> [DATA EXCERPTS]:
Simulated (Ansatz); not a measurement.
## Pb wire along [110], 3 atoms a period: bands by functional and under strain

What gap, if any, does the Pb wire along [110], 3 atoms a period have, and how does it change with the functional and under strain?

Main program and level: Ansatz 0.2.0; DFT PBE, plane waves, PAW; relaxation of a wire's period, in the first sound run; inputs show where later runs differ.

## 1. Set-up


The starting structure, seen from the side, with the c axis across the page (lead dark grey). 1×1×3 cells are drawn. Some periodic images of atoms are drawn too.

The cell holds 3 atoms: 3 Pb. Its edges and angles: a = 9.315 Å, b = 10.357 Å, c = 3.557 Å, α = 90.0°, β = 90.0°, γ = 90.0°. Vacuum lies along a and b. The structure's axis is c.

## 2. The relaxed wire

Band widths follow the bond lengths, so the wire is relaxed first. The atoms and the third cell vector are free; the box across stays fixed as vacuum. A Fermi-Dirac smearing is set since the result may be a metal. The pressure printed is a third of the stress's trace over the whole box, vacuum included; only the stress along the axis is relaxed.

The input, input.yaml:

> [WORK TASK]: Above this instruction are the records; retype exactly the lines from the one containing "## Pb wire along" up to and including the one containing "Band widths follow".

> [ANSWER AREA]:
## Pb wire along [110], 3 atoms a period: bands by functional and under strain

What gap, if any, does the Pb wire along [110], 3 atoms a period have, and how does it change with the functional and under strain?

Main program and level: Ansatz 0.2.0; DFT PBE, plane waves, PAW; relaxation of a wire's period, in the first sound run; inputs show where later runs differ.

## 1. Set-up


The starting structure, seen from the side, with the c axis across the page (lead dark grey). 1×1×3 cells are drawn. Some periodic images of atoms are drawn too.

The cell holds 3 atoms: 3 Pb. Its edges and angles: a = 9.315 Å, b = 10.357 Å, c = 3.557 Å, α = 90.0°, β = 90.0°, γ = 90.0°. Vacuum lies along a and b. The structure's axis is c.

## 2. The relaxed wire

Band widths follow the bond lengths, so the wire is relaxed first. The atoms and the third cell vector are free; the box across stays fixed as vacuum. A Fermi-Dirac smearing is set since the result may be a metal. The pressure printed is a third of the stress's trace over the whole box, vacuum included; only the stress along the axis is relaxed.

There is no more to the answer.